== Given records ==
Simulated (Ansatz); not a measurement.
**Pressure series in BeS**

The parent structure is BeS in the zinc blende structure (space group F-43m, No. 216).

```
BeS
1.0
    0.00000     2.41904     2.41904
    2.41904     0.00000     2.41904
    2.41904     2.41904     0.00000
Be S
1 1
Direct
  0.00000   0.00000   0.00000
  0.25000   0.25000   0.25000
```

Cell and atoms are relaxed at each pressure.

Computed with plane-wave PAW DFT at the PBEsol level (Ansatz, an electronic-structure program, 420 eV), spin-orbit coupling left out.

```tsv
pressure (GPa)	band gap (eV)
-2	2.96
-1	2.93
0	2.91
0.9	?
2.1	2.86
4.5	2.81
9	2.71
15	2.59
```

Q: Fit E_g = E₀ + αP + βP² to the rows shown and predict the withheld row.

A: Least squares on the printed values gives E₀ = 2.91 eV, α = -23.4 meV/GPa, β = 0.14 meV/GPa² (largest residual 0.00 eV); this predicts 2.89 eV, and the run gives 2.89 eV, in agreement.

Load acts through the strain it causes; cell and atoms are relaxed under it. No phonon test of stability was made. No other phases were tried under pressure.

== Work item ==
What you output must match the lines from the beginning of the material through the line with "A: Least squares" exactly, both ends included.

== Solution ==
Simulated (Ansatz); not a measurement.
**Pressure series in BeS**

The parent structure is BeS in the zinc blende structure (space group F-43m, No. 216).

```
BeS
1.0
    0.00000     2.41904     2.41904
    2.41904     0.00000     2.41904
    2.41904     2.41904     0.00000
Be S
1 1
Direct
  0.00000   0.00000   0.00000
  0.25000   0.25000   0.25000
```

Cell and atoms are relaxed at each pressure.

Computed with plane-wave PAW DFT at the PBEsol level (Ansatz, an electronic-structure program, 420 eV), spin-orbit coupling left out.

```tsv
pressure (GPa)	band gap (eV)
-2	2.96
-1	2.93
0	2.91
0.9	?
2.1	2.86
4.5	2.81
9	2.71
15	2.59
```

Q: Fit E_g = E₀ + αP + βP² to the rows shown and predict the withheld row.

A: Least squares on the printed values gives E₀ = 2.91 eV, α = -23.4 meV/GPa, β = 0.14 meV/GPa² (largest residual 0.00 eV); this predicts 2.89 eV, and the run gives 2.89 eV, in agreement.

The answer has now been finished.